§ Work task: Lines from the top of the entries through the line that has "Ansatz PAW |" must be duplicated exactly, and no others.

§ Provided material:
⁂

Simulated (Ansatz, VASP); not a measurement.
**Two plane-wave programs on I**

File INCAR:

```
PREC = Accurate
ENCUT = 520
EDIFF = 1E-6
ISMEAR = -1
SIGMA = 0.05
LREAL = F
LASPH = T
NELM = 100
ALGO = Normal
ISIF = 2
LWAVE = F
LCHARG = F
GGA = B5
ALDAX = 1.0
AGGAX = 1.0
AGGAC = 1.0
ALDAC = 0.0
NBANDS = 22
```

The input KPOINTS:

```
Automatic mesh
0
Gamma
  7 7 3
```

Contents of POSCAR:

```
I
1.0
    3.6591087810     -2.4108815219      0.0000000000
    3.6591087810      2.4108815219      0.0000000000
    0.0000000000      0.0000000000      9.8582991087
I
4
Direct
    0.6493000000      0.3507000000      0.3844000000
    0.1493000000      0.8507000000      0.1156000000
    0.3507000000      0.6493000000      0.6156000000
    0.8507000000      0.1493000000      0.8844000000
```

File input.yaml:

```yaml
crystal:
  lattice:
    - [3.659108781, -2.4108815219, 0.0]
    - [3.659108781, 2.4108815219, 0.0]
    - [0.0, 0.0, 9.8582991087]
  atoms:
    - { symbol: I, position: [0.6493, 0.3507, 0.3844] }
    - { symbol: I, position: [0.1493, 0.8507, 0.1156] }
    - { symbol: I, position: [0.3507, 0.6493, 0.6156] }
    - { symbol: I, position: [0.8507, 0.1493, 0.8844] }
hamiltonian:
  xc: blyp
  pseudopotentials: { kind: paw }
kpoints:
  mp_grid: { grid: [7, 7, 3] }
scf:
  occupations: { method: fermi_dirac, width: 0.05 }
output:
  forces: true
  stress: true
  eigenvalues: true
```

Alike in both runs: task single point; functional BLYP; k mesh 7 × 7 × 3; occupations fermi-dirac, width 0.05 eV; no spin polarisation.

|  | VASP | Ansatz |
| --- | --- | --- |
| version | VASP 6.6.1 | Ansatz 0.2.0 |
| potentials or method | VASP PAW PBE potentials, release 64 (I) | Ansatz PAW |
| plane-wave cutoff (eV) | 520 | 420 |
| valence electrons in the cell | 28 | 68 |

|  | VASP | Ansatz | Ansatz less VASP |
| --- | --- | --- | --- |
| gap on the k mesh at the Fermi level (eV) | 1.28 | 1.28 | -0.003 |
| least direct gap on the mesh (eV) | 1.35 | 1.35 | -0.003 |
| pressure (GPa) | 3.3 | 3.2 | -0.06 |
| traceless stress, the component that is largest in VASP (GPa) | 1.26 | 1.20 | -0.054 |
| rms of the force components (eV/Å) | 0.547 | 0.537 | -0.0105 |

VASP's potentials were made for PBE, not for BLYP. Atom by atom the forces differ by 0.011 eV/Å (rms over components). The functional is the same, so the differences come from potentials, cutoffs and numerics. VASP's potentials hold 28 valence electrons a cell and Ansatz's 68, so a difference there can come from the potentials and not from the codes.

⁂

§ Response:
Simulated (Ansatz, VASP); not a measurement.
**Two plane-wave programs on I**

File INCAR:

```
PREC = Accurate
ENCUT = 520
EDIFF = 1E-6
ISMEAR = -1
SIGMA = 0.05
LREAL = F
LASPH = T
NELM = 100
ALGO = Normal
ISIF = 2
LWAVE = F
LCHARG = F
GGA = B5
ALDAX = 1.0
AGGAX = 1.0
AGGAC = 1.0
ALDAC = 0.0
NBANDS = 22
```

The input KPOINTS:

```
Automatic mesh
0
Gamma
  7 7 3
```

Contents of POSCAR:

```
I
1.0
    3.6591087810     -2.4108815219      0.0000000000
    3.6591087810      2.4108815219      0.0000000000
    0.0000000000      0.0000000000      9.8582991087
I
4
Direct
    0.6493000000      0.3507000000      0.3844000000
    0.1493000000      0.8507000000      0.1156000000
    0.3507000000      0.6493000000      0.6156000000
    0.8507000000      0.1493000000      0.8844000000
```

File input.yaml:

```yaml
crystal:
  lattice:
    - [3.659108781, -2.4108815219, 0.0]
    - [3.659108781, 2.4108815219, 0.0]
    - [0.0, 0.0, 9.8582991087]
  atoms:
    - { symbol: I, position: [0.6493, 0.3507, 0.3844] }
    - { symbol: I, position: [0.1493, 0.8507, 0.1156] }
    - { symbol: I, position: [0.3507, 0.6493, 0.6156] }
    - { symbol: I, position: [0.8507, 0.1493, 0.8844] }
hamiltonian:
  xc: blyp
  pseudopotentials: { kind: paw }
kpoints:
  mp_grid: { grid: [7, 7, 3] }
scf:
  occupations: { method: fermi_dirac, width: 0.05 }
output:
  forces: true
  stress: true
  eigenvalues: true
```

Alike in both runs: task single point; functional BLYP; k mesh 7 × 7 × 3; occupations fermi-dirac, width 0.05 eV; no spin polarisation.

|  | VASP | Ansatz |
| --- | --- | --- |
| version | VASP 6.6.1 | Ansatz 0.2.0 |
| potentials or method | VASP PAW PBE potentials, release 64 (I) | Ansatz PAW |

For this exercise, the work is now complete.